→ **Recorded information**
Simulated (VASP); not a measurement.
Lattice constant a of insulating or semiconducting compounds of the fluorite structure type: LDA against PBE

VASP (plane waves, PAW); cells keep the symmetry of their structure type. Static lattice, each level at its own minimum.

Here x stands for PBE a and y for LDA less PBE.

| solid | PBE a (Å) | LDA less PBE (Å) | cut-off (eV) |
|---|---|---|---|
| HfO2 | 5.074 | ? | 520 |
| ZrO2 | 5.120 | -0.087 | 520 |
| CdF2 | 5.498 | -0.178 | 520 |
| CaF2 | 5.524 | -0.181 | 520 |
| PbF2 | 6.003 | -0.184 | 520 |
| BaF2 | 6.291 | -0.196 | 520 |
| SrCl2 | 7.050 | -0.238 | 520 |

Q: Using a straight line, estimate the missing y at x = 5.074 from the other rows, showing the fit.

→ **Action item**
Starting at the line that has "5.074 | ? | 520 |" in the records above, restate word for word every line until the one that has "-0.238 | 520 |", and include that one as well.

→ **Answer area**
| HfO2 | 5.074 | ? | 520 |
| ZrO2 | 5.120 | -0.087 | 520 |
| CdF2 | 5.498 | -0.178 | 520 |
| CaF2 | 5.524 | -0.181 | 520 |
| PbF2 | 6.003 | -0.184 | 520 |
| BaF2 | 6.291 | -0.196 | 520 |
| SrCl2 | 7.050 | -0.238 | 520 |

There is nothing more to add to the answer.